» Work task:
Go through the entries below from the first line and transcribe each one exactly, ending with the line that contains "A zinc-blende alloy, Zn₀.₆₈₈Cd₀.₃₁₂Se, in".

» Data for analysis:
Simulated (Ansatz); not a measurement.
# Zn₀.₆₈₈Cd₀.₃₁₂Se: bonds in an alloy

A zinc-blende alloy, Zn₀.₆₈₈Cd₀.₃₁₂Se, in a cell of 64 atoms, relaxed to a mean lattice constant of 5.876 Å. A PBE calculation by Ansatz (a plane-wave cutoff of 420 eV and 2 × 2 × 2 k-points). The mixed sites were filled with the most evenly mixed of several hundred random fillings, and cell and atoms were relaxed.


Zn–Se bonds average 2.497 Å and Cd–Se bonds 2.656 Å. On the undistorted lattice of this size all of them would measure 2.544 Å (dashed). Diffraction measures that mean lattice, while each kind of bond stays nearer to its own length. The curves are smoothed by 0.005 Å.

» Task result:
Simulated (Ansatz); not a measurement.
# Zn₀.₆₈₈Cd₀.₃₁₂Se: bonds in an alloy

A zinc-blende alloy, Zn₀.₆₈₈Cd₀.₃₁₂Se, in a cell of 64 atoms, relaxed to a mean lattice constant of 5.876 Å. A PBE calculation by Ansatz (a plane-wave cutoff of 420 eV and 2 × 2 × 2 k-points). The mixed sites were filled with the most evenly mixed of several hundred random fillings, and cell and atoms were relaxed.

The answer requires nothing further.